#### INFORMATION SHOWN

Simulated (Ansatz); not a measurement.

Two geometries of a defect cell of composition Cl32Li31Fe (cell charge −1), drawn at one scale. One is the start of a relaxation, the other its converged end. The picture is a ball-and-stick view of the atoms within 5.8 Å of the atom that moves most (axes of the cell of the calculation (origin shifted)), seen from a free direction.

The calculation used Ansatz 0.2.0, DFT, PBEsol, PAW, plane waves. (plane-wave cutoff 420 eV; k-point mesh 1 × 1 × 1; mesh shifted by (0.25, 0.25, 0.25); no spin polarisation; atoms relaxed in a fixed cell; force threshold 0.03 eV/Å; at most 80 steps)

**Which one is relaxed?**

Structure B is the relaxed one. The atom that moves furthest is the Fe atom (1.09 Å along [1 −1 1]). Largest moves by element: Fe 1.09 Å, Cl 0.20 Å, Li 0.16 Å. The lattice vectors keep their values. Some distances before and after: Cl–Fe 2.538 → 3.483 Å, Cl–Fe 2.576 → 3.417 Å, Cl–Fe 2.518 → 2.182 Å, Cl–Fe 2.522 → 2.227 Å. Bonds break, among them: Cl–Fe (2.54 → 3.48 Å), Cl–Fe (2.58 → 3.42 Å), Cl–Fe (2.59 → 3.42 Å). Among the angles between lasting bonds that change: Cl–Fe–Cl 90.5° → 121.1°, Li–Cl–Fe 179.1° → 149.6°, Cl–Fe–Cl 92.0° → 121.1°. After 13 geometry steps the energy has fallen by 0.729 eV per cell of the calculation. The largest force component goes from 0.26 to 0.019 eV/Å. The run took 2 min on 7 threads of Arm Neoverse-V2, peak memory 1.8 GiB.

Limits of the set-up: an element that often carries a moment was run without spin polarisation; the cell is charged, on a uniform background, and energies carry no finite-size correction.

########

#### ASSIGNMENT
Set down the lines of the records exactly, from the first one through the line containing "one is relaxed?**", and add nothing else.

#### ANSWER AREA
Simulated (Ansatz); not a measurement.

Two geometries of a defect cell of composition Cl32Li31Fe (cell charge −1), drawn at one scale. One is the start of a relaxation, the other its converged end. The picture is a ball-and-stick view of the atoms within 5.8 Å of the atom that moves most (axes of the cell of the calculation (origin shifted)), seen from a free direction.

The calculation used Ansatz 0.2.0, DFT, PBEsol, PAW, plane waves. (plane-wave cutoff 420 eV; k-point mesh 1 × 1 × 1; mesh shifted by (0.25, 0.25, 0.25); no spin polarisation; atoms relaxed in a fixed cell; force threshold 0.03 eV/Å; at most 80 steps)

**Which one is relaxed?**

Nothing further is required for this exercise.